= Work order =
Please transcribe the following records in full, exactly as given.

########################################

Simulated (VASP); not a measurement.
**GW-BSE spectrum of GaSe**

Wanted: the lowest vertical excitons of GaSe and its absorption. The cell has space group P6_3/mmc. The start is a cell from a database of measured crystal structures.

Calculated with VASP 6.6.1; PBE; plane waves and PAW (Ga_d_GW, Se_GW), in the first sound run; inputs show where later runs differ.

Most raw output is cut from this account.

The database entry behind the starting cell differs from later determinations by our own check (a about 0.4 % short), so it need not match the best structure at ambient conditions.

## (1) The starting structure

########################################

= Written answer =
Simulated (VASP); not a measurement.
**GW-BSE spectrum of GaSe**

Wanted: the lowest vertical excitons of GaSe and its absorption. The cell has space group P6_3/mmc. The start is a cell from a database of measured crystal structures.

Calculated with VASP 6.6.1; PBE; plane waves and PAW (Ga_d_GW, Se_GW), in the first sound run; inputs show where later runs differ.

Most raw output is cut from this account.

The database entry behind the starting cell differs from later determinations by our own check (a about 0.4 % short), so it need not match the best structure at ambient conditions.

## (1) The starting structure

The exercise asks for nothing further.